Action item -> Copy exactly, please, each line of the data below until the line that contains "Donors bound to" has been copied, beginning at the top.

=== Section Start ===

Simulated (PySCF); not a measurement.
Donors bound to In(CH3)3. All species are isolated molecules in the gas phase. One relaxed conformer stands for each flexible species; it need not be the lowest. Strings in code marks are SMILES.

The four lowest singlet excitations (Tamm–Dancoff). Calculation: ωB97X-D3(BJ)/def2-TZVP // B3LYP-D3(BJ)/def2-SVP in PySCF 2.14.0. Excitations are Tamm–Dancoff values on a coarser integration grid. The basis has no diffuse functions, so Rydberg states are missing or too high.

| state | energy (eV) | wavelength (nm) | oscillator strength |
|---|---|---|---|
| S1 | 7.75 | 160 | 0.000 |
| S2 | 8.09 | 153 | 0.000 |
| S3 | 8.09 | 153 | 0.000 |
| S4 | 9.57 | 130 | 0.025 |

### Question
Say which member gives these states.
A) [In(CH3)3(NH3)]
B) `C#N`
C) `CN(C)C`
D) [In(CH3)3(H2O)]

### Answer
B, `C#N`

=== Section End ===

Answer section ->
Simulated (PySCF); not a measurement.
Donors bound to In(CH3)3. All species are isolated molecules in the gas phase. One relaxed conformer stands for each flexible species; it need not be the lowest. Strings in code marks are SMILES.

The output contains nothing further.